**Assigned task**
With no additions or omissions, print the listing that follows.

**Listed records**
──────

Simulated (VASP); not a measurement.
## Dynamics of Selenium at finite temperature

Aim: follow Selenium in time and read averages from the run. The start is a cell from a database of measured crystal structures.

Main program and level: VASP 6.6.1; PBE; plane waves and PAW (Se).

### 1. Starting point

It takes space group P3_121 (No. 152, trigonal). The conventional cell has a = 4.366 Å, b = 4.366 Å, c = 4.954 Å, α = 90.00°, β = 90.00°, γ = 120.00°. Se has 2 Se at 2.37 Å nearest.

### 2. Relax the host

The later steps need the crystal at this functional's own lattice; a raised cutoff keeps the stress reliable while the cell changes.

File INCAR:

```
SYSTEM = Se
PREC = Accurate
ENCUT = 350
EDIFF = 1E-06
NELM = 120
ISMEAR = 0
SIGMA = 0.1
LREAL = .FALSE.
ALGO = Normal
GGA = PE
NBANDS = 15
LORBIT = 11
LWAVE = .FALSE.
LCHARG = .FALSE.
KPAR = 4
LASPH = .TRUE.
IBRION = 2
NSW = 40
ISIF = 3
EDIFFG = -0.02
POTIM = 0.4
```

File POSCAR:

──────

**Solution**
Simulated (VASP); not a measurement.
## Dynamics of Selenium at finite temperature

Aim: follow Selenium in time and read averages from the run. The start is a cell from a database of measured crystal structures.

Main program and level: VASP 6.6.1; PBE; plane waves and PAW (Se).

### 1. Starting point

It takes space group P3_121 (No. 152, trigonal). The conventional cell has a = 4.366 Å, b = 4.366 Å, c = 4.954 Å, α = 90.00°, β = 90.00°, γ = 120.00°. Se has 2 Se at 2.37 Å nearest.

### 2. Relax the host

The later steps need the crystal at this functional's own lattice; a raised cutoff keeps the stress reliable while the cell changes.

File INCAR:

```
SYSTEM = Se
PREC = Accurate
ENCUT = 350
EDIFF = 1E-06
NELM = 120
ISMEAR = 0
SIGMA = 0.1
LREAL = .FALSE.
ALGO = Normal
GGA = PE
NBANDS = 15
LORBIT = 11
LWAVE = .FALSE.
LCHARG = .FALSE.
KPAR = 4
LASPH = .TRUE.
IBRION = 2
NSW = 40
ISIF = 3
EDIFFG = -0.02
POTIM = 0.4
```

File POSCAR:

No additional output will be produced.